> [Dataset]:
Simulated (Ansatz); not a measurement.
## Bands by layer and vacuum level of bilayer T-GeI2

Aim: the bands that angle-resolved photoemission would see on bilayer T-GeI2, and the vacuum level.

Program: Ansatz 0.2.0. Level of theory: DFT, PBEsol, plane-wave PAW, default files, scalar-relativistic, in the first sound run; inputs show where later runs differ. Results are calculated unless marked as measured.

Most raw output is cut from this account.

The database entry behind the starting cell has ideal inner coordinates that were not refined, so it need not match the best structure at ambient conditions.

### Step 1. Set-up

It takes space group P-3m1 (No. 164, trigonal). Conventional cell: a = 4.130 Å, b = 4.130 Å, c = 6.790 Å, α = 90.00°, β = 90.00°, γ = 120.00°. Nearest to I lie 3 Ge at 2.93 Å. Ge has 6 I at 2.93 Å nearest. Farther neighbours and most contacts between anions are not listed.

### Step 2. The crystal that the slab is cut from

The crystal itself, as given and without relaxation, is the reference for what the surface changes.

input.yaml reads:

> [Action item]: Line by line, copy the entries above exactly as they appear.

> [Answer section]:
Simulated (Ansatz); not a measurement.
## Bands by layer and vacuum level of bilayer T-GeI2

Aim: the bands that angle-resolved photoemission would see on bilayer T-GeI2, and the vacuum level.

Program: Ansatz 0.2.0. Level of theory: DFT, PBEsol, plane-wave PAW, default files, scalar-relativistic, in the first sound run; inputs show where later runs differ. Results are calculated unless marked as measured.

Most raw output is cut from this account.

The database entry behind the starting cell has ideal inner coordinates that were not refined, so it need not match the best structure at ambient conditions.

### Step 1. Set-up

It takes space group P-3m1 (No. 164, trigonal). Conventional cell: a = 4.130 Å, b = 4.130 Å, c = 6.790 Å, α = 90.00°, β = 90.00°, γ = 120.00°. Nearest to I lie 3 Ge at 2.93 Å. Ge has 6 I at 2.93 Å nearest. Farther neighbours and most contacts between anions are not listed.

### Step 2. The crystal that the slab is cut from

The crystal itself, as given and without relaxation, is the reference for what the surface changes.

input.yaml reads:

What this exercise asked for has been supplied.